Everything from the first line below through the line with "The first step" is to be transcribed exactly, and nothing past it.

Start of Records shown
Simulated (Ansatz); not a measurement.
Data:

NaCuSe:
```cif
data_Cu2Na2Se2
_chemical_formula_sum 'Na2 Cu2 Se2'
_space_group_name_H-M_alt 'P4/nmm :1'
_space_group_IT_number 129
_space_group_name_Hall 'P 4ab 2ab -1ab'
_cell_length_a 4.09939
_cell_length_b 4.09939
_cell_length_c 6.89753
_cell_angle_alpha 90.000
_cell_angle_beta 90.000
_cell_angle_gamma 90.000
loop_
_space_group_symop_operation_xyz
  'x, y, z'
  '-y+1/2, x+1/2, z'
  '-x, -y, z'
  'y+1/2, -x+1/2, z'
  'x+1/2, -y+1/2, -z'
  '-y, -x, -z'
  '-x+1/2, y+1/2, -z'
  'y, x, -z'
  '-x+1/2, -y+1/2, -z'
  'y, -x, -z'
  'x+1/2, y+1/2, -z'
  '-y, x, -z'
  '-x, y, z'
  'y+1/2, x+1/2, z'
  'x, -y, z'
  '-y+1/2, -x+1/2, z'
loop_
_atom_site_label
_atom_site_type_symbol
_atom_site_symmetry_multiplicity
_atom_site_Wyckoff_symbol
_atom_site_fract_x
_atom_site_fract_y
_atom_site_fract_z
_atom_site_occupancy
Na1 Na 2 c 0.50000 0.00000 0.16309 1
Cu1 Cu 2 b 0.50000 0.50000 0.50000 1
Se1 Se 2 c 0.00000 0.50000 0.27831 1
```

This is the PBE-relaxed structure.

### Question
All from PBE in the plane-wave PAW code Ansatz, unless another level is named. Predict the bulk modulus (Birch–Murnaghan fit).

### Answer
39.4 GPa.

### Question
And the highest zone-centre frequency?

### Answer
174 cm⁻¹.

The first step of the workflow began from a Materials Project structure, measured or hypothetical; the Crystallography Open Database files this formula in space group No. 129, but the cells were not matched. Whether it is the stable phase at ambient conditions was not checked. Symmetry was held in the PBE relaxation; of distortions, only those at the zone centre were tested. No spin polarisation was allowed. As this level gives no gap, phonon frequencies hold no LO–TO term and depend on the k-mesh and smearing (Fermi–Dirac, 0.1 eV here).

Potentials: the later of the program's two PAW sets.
End of Records shown

▸ **Task result**
Simulated (Ansatz); not a measurement.
Data:

NaCuSe:
```cif
data_Cu2Na2Se2
_chemical_formula_sum 'Na2 Cu2 Se2'
_space_group_name_H-M_alt 'P4/nmm :1'
_space_group_IT_number 129
_space_group_name_Hall 'P 4ab 2ab -1ab'
_cell_length_a 4.09939
_cell_length_b 4.09939
_cell_length_c 6.89753
_cell_angle_alpha 90.000
_cell_angle_beta 90.000
_cell_angle_gamma 90.000
loop_
_space_group_symop_operation_xyz
  'x, y, z'
  '-y+1/2, x+1/2, z'
  '-x, -y, z'
  'y+1/2, -x+1/2, z'
  'x+1/2, -y+1/2, -z'
  '-y, -x, -z'
  '-x+1/2, y+1/2, -z'
  'y, x, -z'
  '-x+1/2, -y+1/2, -z'
  'y, -x, -z'
  'x+1/2, y+1/2, -z'
  '-y, x, -z'
  '-x, y, z'
  'y+1/2, x+1/2, z'
  'x, -y, z'
  '-y+1/2, -x+1/2, z'
loop_
_atom_site_label
_atom_site_type_symbol
_atom_site_symmetry_multiplicity
_atom_site_Wyckoff_symbol
_atom_site_fract_x
_atom_site_fract_y
_atom_site_fract_z
_atom_site_occupancy
Na1 Na 2 c 0.50000 0.00000 0.16309 1
Cu1 Cu 2 b 0.50000 0.50000 0.50000 1
Se1 Se 2 c 0.00000 0.50000 0.27831 1
```

This is the PBE-relaxed structure.

### Question
All from PBE in the plane-wave PAW code Ansatz, unless another level is named. Predict the bulk modulus (Birch–Murnaghan fit).

### Answer
39.4 GPa.

### Question
And the highest zone-centre frequency?

### Answer
174 cm⁻¹.

The first step of the workflow began from a Materials Project structure, measured or hypothetical; the Crystallography Open Database files this formula in space group No. 129, but the cells were not matched. Whether it is the stable phase at ambient conditions was not checked. Symmetry was held in the PBE relaxation; of distortions, only those at the zone centre were tested. No spin polarisation was allowed. As this level gives no gap, phonon frequencies hold no LO–TO term and depend on the k-mesh and smearing (Fermi–Dirac, 0.1 eV here).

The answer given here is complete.